:: Supplied material ::
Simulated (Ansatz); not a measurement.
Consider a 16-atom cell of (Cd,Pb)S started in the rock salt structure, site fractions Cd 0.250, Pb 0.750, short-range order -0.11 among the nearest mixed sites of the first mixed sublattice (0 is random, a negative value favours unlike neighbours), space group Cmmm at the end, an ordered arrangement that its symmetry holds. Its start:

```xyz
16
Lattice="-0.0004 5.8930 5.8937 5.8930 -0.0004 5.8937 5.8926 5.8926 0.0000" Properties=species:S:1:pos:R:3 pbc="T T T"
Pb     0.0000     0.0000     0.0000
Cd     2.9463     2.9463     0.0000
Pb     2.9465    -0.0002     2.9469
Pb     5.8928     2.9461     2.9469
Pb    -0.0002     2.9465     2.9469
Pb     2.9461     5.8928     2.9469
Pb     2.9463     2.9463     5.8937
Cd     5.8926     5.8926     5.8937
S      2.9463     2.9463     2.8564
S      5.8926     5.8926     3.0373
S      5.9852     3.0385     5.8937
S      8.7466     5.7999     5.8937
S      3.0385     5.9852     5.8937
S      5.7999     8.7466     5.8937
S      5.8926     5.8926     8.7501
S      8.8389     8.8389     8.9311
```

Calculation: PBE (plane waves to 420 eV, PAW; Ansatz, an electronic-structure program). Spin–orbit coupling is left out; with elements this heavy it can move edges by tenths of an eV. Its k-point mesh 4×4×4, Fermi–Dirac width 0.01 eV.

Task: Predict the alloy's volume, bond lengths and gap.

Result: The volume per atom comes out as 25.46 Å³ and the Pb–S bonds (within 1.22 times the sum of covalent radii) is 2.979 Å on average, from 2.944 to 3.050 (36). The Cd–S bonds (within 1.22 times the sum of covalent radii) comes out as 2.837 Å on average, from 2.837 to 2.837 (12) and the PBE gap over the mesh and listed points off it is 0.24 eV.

:: Required action ::
Which lines above run from the one containing "Calculation: PBE (plane" to the one containing "Task: Predict the"? Give them again exactly, both ends included.

:: Task solution ::
Calculation: PBE (plane waves to 420 eV, PAW; Ansatz, an electronic-structure program). Spin–orbit coupling is left out; with elements this heavy it can move edges by tenths of an eV. Its k-point mesh 4×4×4, Fermi–Dirac width 0.01 eV.

Task: Predict the alloy's volume, bond lengths and gap.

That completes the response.